REQUIRED ACTION:
In the entries that follow, copy exactly each line from the first through the line with "the first run**".

DATASET EXCERPTS:

********

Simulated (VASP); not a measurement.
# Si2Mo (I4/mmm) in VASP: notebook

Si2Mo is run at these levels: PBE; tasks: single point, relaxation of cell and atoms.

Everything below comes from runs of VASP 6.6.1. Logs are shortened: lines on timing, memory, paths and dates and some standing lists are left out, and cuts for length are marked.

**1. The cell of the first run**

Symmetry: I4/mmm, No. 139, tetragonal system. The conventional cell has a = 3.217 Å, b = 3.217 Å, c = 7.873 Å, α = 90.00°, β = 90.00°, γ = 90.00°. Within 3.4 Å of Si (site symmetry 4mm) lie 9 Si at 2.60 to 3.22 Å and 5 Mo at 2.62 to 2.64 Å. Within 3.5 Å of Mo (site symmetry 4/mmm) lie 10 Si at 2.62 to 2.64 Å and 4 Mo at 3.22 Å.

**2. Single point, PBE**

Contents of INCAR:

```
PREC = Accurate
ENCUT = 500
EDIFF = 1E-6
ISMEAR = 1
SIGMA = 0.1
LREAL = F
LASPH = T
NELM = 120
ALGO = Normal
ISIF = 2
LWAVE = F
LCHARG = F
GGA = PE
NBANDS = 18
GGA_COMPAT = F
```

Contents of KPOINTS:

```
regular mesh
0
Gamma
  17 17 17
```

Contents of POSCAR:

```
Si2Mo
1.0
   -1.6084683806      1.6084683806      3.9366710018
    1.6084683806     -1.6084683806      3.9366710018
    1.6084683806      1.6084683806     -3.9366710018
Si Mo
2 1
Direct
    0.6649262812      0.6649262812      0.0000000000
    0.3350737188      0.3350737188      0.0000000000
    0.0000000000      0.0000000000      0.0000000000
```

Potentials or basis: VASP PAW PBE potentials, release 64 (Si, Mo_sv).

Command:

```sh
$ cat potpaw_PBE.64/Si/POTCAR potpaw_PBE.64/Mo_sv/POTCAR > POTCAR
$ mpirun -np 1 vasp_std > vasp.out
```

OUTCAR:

********

TASK ANSWER:
Simulated (VASP); not a measurement.
# Si2Mo (I4/mmm) in VASP: notebook

Si2Mo is run at these levels: PBE; tasks: single point, relaxation of cell and atoms.

Everything below comes from runs of VASP 6.6.1. Logs are shortened: lines on timing, memory, paths and dates and some standing lists are left out, and cuts for length are marked.

**1. The cell of the first run**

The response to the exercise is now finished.